## Activity:
Your answer should contain each record from the listing, repeated exactly.

——
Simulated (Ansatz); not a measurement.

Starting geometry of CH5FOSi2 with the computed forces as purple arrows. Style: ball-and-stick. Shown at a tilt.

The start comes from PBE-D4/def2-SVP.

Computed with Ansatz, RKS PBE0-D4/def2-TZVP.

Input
——

## Result:
Simulated (Ansatz); not a measurement.

Starting geometry of CH5FOSi2 with the computed forces as purple arrows. Style: ball-and-stick. Shown at a tilt.

The start comes from PBE-D4/def2-SVP.

Computed with Ansatz, RKS PBE0-D4/def2-TZVP.

Input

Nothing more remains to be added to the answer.